ASSIGNMENT: From the entries below, output the line with "Describe the relaxed structure." and each following line up to and including the line with "The final run", exactly as written.

>>>
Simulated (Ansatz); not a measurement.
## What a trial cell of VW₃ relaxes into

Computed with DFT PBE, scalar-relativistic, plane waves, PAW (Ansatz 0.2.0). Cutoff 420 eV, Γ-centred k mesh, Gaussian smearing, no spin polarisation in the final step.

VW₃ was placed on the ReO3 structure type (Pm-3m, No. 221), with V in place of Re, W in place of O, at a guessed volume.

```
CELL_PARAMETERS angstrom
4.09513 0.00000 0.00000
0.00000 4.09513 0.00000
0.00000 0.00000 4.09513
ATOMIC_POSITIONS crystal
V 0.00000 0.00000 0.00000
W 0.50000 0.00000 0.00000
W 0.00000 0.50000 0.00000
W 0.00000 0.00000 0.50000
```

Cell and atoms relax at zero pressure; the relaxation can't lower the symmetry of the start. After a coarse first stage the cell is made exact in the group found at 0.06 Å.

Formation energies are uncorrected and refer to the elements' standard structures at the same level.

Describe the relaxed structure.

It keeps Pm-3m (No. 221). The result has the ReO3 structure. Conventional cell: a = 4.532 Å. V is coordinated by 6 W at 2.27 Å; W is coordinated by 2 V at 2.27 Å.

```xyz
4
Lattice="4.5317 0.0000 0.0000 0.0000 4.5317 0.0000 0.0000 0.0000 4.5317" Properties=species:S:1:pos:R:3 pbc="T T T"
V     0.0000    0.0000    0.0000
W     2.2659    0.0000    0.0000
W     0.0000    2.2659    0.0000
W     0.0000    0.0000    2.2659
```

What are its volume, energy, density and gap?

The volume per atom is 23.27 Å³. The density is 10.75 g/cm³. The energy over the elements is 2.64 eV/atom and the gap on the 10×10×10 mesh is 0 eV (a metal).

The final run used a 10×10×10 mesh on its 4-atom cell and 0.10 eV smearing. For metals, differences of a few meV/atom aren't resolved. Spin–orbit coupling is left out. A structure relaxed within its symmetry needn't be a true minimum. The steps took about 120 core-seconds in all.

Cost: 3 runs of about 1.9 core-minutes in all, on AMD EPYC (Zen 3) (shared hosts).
<<<

TASK RESULT:
Describe the relaxed structure.

It keeps Pm-3m (No. 221). The result has the ReO3 structure. Conventional cell: a = 4.532 Å. V is coordinated by 6 W at 2.27 Å; W is coordinated by 2 V at 2.27 Å.

```xyz
4
Lattice="4.5317 0.0000 0.0000 0.0000 4.5317 0.0000 0.0000 0.0000 4.5317" Properties=species:S:1:pos:R:3 pbc="T T T"
V     0.0000    0.0000    0.0000
W     2.2659    0.0000    0.0000
W     0.0000    2.2659    0.0000
W     0.0000    0.0000    2.2659
```

What are its volume, energy, density and gap?

The volume per atom is 23.27 Å³. The density is 10.75 g/cm³. The energy over the elements is 2.64 eV/atom and the gap on the 10×10×10 mesh is 0 eV (a metal).

The final run used a 10×10×10 mesh on its 4-atom cell and 0.10 eV smearing. For metals, differences of a few meV/atom aren't resolved. Spin–orbit coupling is left out. A structure relaxed within its symmetry needn't be a true minimum. The steps took about 120 core-seconds in all.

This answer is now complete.